WORK INSTRUCTION: Go through the entries and copy every one exactly.

INFORMATION PROVIDED:
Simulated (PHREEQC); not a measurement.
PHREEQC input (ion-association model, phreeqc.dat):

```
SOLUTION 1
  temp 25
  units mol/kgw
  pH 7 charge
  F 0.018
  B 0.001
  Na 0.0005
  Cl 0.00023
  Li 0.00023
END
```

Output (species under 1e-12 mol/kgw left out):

EXPECTED ANSWER:
Simulated (PHREEQC); not a measurement.
PHREEQC input (ion-association model, phreeqc.dat):

```
SOLUTION 1
  temp 25
  units mol/kgw
  pH 7 charge
  F 0.018
  B 0.001
  Na 0.0005
  Cl 0.00023
  Li 0.00023
END
```

Output (species under 1e-12 mol/kgw left out):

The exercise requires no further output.